Top of Information
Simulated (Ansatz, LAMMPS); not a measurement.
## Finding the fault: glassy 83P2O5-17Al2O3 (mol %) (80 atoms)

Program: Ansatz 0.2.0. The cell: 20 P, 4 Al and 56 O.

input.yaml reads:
Bottom of Information

# Activity
Copy the data above in full, exactly as it reads.

# Task result
Simulated (Ansatz, LAMMPS); not a measurement.
## Finding the fault: glassy 83P2O5-17Al2O3 (mol %) (80 atoms)

Program: Ansatz 0.2.0. The cell: 20 P, 4 Al and 56 O.

input.yaml reads:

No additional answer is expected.